********
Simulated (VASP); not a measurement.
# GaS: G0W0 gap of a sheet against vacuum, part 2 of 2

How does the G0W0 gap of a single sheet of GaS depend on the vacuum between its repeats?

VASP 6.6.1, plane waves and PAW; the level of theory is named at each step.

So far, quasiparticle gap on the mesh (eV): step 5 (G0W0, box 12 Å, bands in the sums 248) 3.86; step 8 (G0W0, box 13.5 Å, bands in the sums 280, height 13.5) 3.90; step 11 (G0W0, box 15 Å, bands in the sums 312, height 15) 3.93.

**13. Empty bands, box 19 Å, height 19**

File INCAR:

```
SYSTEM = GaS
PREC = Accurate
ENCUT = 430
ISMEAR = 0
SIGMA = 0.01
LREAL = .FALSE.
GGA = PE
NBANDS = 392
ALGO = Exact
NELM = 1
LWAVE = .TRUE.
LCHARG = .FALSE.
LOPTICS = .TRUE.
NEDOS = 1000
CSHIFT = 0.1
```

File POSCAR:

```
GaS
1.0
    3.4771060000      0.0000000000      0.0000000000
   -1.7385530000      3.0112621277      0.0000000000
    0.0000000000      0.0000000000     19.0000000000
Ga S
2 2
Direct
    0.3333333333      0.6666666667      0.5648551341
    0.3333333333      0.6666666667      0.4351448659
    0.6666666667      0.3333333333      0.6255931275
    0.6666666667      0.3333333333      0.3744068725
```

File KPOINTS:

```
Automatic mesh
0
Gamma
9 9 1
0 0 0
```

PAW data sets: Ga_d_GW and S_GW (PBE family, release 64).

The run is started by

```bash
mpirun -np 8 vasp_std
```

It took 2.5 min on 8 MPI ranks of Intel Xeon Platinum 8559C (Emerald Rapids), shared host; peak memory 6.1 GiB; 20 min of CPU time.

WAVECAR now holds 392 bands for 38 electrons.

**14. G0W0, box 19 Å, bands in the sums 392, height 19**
********

Assignment
Please print verbatim each line from the first line of the entries above to the line that contains "VASP 6.6.1, plane", inclusive, and nothing more.

Answer area
Simulated (VASP); not a measurement.
# GaS: G0W0 gap of a sheet against vacuum, part 2 of 2

How does the G0W0 gap of a single sheet of GaS depend on the vacuum between its repeats?

VASP 6.6.1, plane waves and PAW; the level of theory is named at each step.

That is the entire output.